__WORK INSTRUCTION__
Those lines of the material below that fall between its first line and the line with "These are results", both included, are to be repeated exactly.

PROVIDED MATERIAL section start
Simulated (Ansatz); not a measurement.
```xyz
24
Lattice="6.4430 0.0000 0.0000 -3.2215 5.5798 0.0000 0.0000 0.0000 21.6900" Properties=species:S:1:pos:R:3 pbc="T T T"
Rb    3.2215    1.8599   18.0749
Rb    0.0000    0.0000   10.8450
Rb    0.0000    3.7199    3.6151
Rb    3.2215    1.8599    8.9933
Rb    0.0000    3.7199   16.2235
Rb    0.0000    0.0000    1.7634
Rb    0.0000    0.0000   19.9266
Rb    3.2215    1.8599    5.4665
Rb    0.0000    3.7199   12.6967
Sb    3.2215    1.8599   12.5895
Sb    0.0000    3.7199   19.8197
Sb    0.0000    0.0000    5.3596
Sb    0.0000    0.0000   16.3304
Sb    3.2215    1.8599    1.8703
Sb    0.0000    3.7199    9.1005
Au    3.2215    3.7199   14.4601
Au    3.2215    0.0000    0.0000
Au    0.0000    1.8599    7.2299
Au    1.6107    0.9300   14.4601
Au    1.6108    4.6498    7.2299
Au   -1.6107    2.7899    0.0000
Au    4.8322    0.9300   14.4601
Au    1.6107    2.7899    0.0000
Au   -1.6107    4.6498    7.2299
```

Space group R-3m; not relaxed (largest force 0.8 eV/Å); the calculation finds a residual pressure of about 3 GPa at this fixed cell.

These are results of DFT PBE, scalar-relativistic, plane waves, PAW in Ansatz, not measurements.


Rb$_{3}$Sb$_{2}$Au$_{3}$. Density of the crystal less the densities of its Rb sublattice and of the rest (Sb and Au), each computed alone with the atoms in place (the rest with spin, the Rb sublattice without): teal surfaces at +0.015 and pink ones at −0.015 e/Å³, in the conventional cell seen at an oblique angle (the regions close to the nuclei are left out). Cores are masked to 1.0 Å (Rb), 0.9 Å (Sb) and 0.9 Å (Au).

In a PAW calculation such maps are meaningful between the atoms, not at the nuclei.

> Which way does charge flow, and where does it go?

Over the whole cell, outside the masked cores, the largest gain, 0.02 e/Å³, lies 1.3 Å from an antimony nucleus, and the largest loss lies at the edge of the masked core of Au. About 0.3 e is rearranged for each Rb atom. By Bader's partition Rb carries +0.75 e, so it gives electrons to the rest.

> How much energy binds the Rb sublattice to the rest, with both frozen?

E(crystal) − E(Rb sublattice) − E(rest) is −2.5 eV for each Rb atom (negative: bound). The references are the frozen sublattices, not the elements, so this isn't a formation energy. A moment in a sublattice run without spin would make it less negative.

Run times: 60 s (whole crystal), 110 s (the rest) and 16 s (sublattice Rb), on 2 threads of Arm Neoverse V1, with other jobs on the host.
PROVIDED MATERIAL section end

__RESULT__
Simulated (Ansatz); not a measurement.
```xyz
24
Lattice="6.4430 0.0000 0.0000 -3.2215 5.5798 0.0000 0.0000 0.0000 21.6900" Properties=species:S:1:pos:R:3 pbc="T T T"
Rb    3.2215    1.8599   18.0749
Rb    0.0000    0.0000   10.8450
Rb    0.0000    3.7199    3.6151
Rb    3.2215    1.8599    8.9933
Rb    0.0000    3.7199   16.2235
Rb    0.0000    0.0000    1.7634
Rb    0.0000    0.0000   19.9266
Rb    3.2215    1.8599    5.4665
Rb    0.0000    3.7199   12.6967
Sb    3.2215    1.8599   12.5895
Sb    0.0000    3.7199   19.8197
Sb    0.0000    0.0000    5.3596
Sb    0.0000    0.0000   16.3304
Sb    3.2215    1.8599    1.8703
Sb    0.0000    3.7199    9.1005
Au    3.2215    3.7199   14.4601
Au    3.2215    0.0000    0.0000
Au    0.0000    1.8599    7.2299
Au    1.6107    0.9300   14.4601
Au    1.6108    4.6498    7.2299
Au   -1.6107    2.7899    0.0000
Au    4.8322    0.9300   14.4601
Au    1.6107    2.7899    0.0000
Au   -1.6107    4.6498    7.2299
```

Space group R-3m; not relaxed (largest force 0.8 eV/Å); the calculation finds a residual pressure of about 3 GPa at this fixed cell.

These are results of DFT PBE, scalar-relativistic, plane waves, PAW in Ansatz, not measurements.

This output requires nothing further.